Entries provided:
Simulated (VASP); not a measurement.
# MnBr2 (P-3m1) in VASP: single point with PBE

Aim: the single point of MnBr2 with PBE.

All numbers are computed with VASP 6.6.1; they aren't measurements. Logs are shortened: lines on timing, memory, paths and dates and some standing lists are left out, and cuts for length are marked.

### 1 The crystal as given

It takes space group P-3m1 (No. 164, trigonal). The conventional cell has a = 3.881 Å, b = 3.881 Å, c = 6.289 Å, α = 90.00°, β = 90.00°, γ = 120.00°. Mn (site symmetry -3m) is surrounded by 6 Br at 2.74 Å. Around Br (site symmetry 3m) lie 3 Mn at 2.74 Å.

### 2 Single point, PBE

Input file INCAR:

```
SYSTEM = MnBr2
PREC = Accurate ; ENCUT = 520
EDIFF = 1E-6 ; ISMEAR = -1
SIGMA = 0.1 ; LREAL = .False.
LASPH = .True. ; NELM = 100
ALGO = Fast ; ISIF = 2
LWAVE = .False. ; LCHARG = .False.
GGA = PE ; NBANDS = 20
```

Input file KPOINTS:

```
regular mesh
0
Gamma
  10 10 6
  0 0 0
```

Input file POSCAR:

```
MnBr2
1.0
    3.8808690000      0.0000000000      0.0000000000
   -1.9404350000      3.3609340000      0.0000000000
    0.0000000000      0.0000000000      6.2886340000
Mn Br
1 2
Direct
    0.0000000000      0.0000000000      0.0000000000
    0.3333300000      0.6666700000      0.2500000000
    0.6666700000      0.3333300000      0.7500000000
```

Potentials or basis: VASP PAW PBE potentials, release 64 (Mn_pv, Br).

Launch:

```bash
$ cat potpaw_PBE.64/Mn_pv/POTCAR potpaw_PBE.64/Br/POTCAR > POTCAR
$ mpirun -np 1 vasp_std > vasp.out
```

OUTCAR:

Task item: Stop at the line containing "Aim: the single point of MnBr2 with PBE.". Please print exactly every line before it from the start of the records, plus that line itself, and nothing else.

Exercise answer:
Simulated (VASP); not a measurement.
# MnBr2 (P-3m1) in VASP: single point with PBE

Aim: the single point of MnBr2 with PBE.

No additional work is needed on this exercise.